→ **Work request**: Once you have located the line containing "-12.6 | -7.09 |" in the material below, return it exactly along with each line after it through the line containing "23.4 | -3.12 |".

=== Provided material ===

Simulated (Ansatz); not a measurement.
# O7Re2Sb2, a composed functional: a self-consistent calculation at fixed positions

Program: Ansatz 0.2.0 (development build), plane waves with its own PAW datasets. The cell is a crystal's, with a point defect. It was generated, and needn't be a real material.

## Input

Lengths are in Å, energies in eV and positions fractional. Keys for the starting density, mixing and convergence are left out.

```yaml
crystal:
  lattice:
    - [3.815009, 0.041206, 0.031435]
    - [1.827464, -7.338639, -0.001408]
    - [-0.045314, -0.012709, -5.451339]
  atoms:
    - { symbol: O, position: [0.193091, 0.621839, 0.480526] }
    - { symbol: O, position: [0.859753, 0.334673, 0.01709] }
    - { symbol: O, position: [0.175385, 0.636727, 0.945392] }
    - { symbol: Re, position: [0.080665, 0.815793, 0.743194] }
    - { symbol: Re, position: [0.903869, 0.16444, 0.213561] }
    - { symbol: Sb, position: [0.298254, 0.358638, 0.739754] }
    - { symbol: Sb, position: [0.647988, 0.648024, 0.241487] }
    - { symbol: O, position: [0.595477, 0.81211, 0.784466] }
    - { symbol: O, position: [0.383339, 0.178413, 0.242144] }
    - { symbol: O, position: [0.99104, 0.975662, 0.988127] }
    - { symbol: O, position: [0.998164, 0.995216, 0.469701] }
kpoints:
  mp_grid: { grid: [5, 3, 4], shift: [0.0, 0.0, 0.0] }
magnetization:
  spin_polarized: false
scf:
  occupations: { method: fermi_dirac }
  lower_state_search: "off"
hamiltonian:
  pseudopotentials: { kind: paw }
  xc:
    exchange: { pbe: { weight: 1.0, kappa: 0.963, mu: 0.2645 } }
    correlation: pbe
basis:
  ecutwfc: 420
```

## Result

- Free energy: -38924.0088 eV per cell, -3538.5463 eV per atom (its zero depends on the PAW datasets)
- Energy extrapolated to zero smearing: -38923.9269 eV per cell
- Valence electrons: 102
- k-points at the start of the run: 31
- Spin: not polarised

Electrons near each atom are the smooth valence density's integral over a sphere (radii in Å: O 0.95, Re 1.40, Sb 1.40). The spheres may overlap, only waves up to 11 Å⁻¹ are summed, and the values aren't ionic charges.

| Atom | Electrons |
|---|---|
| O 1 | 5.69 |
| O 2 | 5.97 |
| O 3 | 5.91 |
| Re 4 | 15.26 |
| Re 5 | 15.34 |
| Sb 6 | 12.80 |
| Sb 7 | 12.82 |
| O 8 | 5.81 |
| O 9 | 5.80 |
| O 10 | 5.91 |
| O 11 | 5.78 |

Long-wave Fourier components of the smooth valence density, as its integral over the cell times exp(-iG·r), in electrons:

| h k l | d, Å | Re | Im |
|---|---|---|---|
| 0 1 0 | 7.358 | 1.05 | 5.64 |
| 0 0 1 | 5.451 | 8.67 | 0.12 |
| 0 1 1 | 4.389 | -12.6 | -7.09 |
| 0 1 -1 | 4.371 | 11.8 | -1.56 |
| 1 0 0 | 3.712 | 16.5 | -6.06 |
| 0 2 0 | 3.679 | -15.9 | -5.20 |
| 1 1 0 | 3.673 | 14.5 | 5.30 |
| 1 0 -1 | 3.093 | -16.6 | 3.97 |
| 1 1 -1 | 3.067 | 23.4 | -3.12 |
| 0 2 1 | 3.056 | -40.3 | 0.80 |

===

→ **Exercise response**:
| 0 1 1 | 4.389 | -12.6 | -7.09 |
| 0 1 -1 | 4.371 | 11.8 | -1.56 |
| 1 0 0 | 3.712 | 16.5 | -6.06 |
| 0 2 0 | 3.679 | -15.9 | -5.20 |
| 1 1 0 | 3.673 | 14.5 | 5.30 |
| 1 0 -1 | 3.093 | -16.6 | 3.97 |
| 1 1 -1 | 3.067 | 23.4 | -3.12 |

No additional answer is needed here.